:: ENTRIES SUPPLIED ::
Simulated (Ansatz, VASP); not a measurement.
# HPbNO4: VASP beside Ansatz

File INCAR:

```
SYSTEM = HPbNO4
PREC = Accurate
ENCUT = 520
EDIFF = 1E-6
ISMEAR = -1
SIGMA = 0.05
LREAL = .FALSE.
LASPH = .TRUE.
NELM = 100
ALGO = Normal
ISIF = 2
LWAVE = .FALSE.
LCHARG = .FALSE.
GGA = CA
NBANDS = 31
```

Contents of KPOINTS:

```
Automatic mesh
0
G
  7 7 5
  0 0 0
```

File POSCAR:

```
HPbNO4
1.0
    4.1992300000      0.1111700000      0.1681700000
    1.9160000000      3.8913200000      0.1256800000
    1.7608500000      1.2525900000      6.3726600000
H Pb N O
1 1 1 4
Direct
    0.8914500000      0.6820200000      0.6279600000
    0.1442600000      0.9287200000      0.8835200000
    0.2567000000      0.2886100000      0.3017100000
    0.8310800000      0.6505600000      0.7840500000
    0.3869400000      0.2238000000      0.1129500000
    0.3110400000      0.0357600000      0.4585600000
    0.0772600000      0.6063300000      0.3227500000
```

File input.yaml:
:::

_ACTION ITEM:_ Output the material again, line for line.

_EXERCISE OUTPUT:_
Simulated (Ansatz, VASP); not a measurement.
# HPbNO4: VASP beside Ansatz

File INCAR:

```
SYSTEM = HPbNO4
PREC = Accurate
ENCUT = 520
EDIFF = 1E-6
ISMEAR = -1
SIGMA = 0.05
LREAL = .FALSE.
LASPH = .TRUE.
NELM = 100
ALGO = Normal
ISIF = 2
LWAVE = .FALSE.
LCHARG = .FALSE.
GGA = CA
NBANDS = 31
```

Contents of KPOINTS:

```
Automatic mesh
0
G
  7 7 5
  0 0 0
```

File POSCAR:

```
HPbNO4
1.0
    4.1992300000      0.1111700000      0.1681700000
    1.9160000000      3.8913200000      0.1256800000
    1.7608500000      1.2525900000      6.3726600000
H Pb N O
1 1 1 4
Direct
    0.8914500000      0.6820200000      0.6279600000
    0.1442600000      0.9287200000      0.8835200000
    0.2567000000      0.2886100000      0.3017100000
    0.8310800000      0.6505600000      0.7840500000
    0.3869400000      0.2238000000      0.1129500000
    0.3110400000      0.0357600000      0.4585600000
    0.0772600000      0.6063300000      0.3227500000
```

File input.yaml:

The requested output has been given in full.